▸ **Work item**
Please return every line of the listing. Keep each one exact.

▸ **Source information**
- - - -

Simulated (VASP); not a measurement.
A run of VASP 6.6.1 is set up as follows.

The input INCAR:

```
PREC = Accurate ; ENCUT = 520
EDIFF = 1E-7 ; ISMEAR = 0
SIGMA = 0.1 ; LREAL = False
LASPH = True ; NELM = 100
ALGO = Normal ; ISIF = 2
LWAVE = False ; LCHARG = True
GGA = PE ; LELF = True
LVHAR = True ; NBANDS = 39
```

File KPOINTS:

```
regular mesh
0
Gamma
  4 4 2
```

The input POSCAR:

- - - -

▸ **Task output**
Simulated (VASP); not a measurement.
A run of VASP 6.6.1 is set up as follows.

The input INCAR:

```
PREC = Accurate ; ENCUT = 520
EDIFF = 1E-7 ; ISMEAR = 0
SIGMA = 0.1 ; LREAL = False
LASPH = True ; NELM = 100
ALGO = Normal ; ISIF = 2
LWAVE = False ; LCHARG = True
GGA = PE ; LELF = True
LVHAR = True ; NBANDS = 39
```

File KPOINTS:

```
regular mesh
0
Gamma
  4 4 2
```

The input POSCAR:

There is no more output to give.